### ASSIGNMENT:
Exactly the lines from the opening of the data through the line containing "## (1) The starting structure" should be reproduced, please, with nothing added.

============

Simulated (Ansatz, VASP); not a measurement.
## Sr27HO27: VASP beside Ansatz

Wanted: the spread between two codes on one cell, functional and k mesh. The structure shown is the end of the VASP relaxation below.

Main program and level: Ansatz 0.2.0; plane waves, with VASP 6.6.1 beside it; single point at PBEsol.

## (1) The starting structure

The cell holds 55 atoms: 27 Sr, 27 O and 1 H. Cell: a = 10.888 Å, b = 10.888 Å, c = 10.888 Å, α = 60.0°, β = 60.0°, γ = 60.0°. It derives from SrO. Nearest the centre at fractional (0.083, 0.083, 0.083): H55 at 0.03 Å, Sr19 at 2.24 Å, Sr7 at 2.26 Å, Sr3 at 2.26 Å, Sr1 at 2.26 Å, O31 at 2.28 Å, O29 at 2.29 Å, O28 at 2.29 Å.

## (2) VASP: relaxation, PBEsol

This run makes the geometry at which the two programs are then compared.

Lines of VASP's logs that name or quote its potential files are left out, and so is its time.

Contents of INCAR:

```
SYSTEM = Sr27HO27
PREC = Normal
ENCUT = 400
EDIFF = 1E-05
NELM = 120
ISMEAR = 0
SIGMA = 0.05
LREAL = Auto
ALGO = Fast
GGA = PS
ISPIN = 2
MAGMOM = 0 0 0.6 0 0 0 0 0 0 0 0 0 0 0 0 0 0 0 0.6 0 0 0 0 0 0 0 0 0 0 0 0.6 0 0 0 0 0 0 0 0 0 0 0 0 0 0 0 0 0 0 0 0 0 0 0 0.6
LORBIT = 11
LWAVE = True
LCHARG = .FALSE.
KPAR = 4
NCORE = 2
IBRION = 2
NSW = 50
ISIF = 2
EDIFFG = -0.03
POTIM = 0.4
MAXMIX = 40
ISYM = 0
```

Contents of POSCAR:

============

### EXERCISE SOLUTION:
Simulated (Ansatz, VASP); not a measurement.
## Sr27HO27: VASP beside Ansatz

Wanted: the spread between two codes on one cell, functional and k mesh. The structure shown is the end of the VASP relaxation below.

Main program and level: Ansatz 0.2.0; plane waves, with VASP 6.6.1 beside it; single point at PBEsol.

## (1) The starting structure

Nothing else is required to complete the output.